START Given information

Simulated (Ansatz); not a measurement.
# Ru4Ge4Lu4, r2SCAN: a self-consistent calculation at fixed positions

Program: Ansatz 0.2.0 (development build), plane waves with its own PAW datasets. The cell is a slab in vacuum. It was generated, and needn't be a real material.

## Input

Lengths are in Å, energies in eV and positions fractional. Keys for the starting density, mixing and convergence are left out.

END Given information

- _Exercise_
Quote every record above exactly.

- _Your response_
Simulated (Ansatz); not a measurement.
# Ru4Ge4Lu4, r2SCAN: a self-consistent calculation at fixed positions

Program: Ansatz 0.2.0 (development build), plane waves with its own PAW datasets. The cell is a slab in vacuum. It was generated, and needn't be a real material.

## Input

Lengths are in Å, energies in eV and positions fractional. Keys for the starting density, mixing and convergence are left out.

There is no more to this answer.